* [Work order] Please write out all of the entries exactly as they appear.

++++ Raw data ++++

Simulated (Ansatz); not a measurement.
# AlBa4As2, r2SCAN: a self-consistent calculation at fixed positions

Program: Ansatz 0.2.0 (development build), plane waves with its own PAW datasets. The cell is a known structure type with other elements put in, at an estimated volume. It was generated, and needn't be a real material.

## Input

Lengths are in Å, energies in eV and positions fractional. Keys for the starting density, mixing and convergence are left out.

++++

* [Written response]
Simulated (Ansatz); not a measurement.
# AlBa4As2, r2SCAN: a self-consistent calculation at fixed positions

Program: Ansatz 0.2.0 (development build), plane waves with its own PAW datasets. The cell is a known structure type with other elements put in, at an estimated volume. It was generated, and needn't be a real material.

## Input

Lengths are in Å, energies in eV and positions fractional. Keys for the starting density, mixing and convergence are left out.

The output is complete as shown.